(MATERIAL SUPPLIED)

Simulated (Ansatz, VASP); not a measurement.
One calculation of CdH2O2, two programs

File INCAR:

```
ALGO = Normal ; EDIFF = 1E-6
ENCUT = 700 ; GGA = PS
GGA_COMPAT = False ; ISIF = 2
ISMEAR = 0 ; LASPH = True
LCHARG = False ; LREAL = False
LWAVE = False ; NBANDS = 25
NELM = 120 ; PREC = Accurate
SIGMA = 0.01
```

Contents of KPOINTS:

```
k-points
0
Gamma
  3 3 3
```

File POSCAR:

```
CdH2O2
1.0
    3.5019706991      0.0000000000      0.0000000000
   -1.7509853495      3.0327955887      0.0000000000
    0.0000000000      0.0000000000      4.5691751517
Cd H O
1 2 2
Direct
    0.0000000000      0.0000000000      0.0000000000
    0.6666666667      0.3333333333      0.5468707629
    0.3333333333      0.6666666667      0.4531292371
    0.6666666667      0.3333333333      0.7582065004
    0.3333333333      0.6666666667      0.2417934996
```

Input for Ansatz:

(End MATERIAL SUPPLIED)

● **WORK ITEM**: Transcribe all of the material above so that it matches the source exactly.

● **WRITTEN SOLUTION**:
Simulated (Ansatz, VASP); not a measurement.
One calculation of CdH2O2, two programs

File INCAR:

```
ALGO = Normal ; EDIFF = 1E-6
ENCUT = 700 ; GGA = PS
GGA_COMPAT = False ; ISIF = 2
ISMEAR = 0 ; LASPH = True
LCHARG = False ; LREAL = False
LWAVE = False ; NBANDS = 25
NELM = 120 ; PREC = Accurate
SIGMA = 0.01
```

Contents of KPOINTS:

```
k-points
0
Gamma
  3 3 3
```

File POSCAR:

```
CdH2O2
1.0
    3.5019706991      0.0000000000      0.0000000000
   -1.7509853495      3.0327955887      0.0000000000
    0.0000000000      0.0000000000      4.5691751517
Cd H O
1 2 2
Direct
    0.0000000000      0.0000000000      0.0000000000
    0.6666666667      0.3333333333      0.5468707629
    0.3333333333      0.6666666667      0.4531292371
    0.6666666667      0.3333333333      0.7582065004
    0.3333333333      0.6666666667      0.2417934996
```

Input for Ansatz:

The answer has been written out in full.